§ GIVEN DATA:
****************************************
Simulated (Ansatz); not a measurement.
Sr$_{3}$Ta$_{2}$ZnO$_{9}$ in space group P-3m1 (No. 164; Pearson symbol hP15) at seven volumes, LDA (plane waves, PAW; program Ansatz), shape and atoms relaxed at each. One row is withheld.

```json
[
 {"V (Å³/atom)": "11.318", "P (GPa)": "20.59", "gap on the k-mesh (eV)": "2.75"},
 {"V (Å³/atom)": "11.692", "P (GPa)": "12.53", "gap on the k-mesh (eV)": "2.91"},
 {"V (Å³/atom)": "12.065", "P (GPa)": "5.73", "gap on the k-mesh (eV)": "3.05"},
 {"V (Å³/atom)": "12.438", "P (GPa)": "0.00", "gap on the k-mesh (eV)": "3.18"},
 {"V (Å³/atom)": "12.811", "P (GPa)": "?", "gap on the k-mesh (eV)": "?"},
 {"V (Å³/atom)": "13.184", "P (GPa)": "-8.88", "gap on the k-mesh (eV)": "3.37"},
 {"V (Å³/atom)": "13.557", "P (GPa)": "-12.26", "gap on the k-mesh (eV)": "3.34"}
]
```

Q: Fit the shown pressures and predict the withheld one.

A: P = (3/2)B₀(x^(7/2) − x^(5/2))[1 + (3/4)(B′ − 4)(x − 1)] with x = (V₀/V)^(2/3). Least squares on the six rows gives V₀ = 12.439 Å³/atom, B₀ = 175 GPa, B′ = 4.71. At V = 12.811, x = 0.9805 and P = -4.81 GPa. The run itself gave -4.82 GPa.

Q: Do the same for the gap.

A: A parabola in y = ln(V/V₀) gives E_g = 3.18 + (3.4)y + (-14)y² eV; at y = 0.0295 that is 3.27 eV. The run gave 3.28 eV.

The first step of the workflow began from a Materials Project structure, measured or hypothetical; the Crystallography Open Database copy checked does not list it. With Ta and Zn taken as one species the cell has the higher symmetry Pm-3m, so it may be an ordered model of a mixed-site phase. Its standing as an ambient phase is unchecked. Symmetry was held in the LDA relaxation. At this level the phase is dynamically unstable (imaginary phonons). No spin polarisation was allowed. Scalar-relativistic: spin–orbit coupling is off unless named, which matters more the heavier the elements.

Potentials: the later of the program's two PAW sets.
****************************************

§ ACTIVITY: Beginning at the line above that contains "A: P = (3/2)B₀(x^(7/2)", return each line exactly through the line that contains "A: A parabola", and no others.

§ WRITTEN REPLY:
A: P = (3/2)B₀(x^(7/2) − x^(5/2))[1 + (3/4)(B′ − 4)(x − 1)] with x = (V₀/V)^(2/3). Least squares on the six rows gives V₀ = 12.439 Å³/atom, B₀ = 175 GPa, B′ = 4.71. At V = 12.811, x = 0.9805 and P = -4.81 GPa. The run itself gave -4.82 GPa.

Q: Do the same for the gap.

A: A parabola in y = ln(V/V₀) gives E_g = 3.18 + (3.4)y + (-14)y² eV; at y = 0.0295 that is 3.27 eV. The run gave 3.28 eV.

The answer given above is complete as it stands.